Reproduce the entire listing below exactly.

» **RECORDED INFORMATION**:
______

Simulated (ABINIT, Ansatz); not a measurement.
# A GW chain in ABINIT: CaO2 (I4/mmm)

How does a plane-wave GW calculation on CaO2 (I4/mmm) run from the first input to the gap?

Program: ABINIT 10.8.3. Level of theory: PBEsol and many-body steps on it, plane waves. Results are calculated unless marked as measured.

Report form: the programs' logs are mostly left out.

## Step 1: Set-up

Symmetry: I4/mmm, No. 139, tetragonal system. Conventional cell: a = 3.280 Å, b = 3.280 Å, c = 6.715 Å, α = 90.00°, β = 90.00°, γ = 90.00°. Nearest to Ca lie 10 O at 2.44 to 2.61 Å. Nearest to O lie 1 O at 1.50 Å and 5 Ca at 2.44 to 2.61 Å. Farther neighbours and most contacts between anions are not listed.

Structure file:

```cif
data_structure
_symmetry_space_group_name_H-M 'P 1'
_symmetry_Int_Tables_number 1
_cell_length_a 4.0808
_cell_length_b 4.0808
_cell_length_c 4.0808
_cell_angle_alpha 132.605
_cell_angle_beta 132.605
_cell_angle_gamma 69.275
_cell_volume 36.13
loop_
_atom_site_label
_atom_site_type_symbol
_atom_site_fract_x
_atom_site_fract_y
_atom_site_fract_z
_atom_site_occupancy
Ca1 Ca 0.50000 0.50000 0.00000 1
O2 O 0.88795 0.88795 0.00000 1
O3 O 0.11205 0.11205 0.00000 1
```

______

» **EXERCISE RESPONSE**:
Simulated (ABINIT, Ansatz); not a measurement.
# A GW chain in ABINIT: CaO2 (I4/mmm)

How does a plane-wave GW calculation on CaO2 (I4/mmm) run from the first input to the gap?

Program: ABINIT 10.8.3. Level of theory: PBEsol and many-body steps on it, plane waves. Results are calculated unless marked as measured.

Report form: the programs' logs are mostly left out.

## Step 1: Set-up

Symmetry: I4/mmm, No. 139, tetragonal system. Conventional cell: a = 3.280 Å, b = 3.280 Å, c = 6.715 Å, α = 90.00°, β = 90.00°, γ = 90.00°. Nearest to Ca lie 10 O at 2.44 to 2.61 Å. Nearest to O lie 1 O at 1.50 Å and 5 Ca at 2.44 to 2.61 Å. Farther neighbours and most contacts between anions are not listed.

Structure file:

```cif
data_structure
_symmetry_space_group_name_H-M 'P 1'
_symmetry_Int_Tables_number 1
_cell_length_a 4.0808
_cell_length_b 4.0808
_cell_length_c 4.0808
_cell_angle_alpha 132.605
_cell_angle_beta 132.605
_cell_angle_gamma 69.275
_cell_volume 36.13
loop_
_atom_site_label
_atom_site_type_symbol
_atom_site_fract_x
_atom_site_fract_y
_atom_site_fract_z
_atom_site_occupancy
Ca1 Ca 0.50000 0.50000 0.00000 1
O2 O 0.88795 0.88795 0.00000 1
O3 O 0.11205 0.11205 0.00000 1
```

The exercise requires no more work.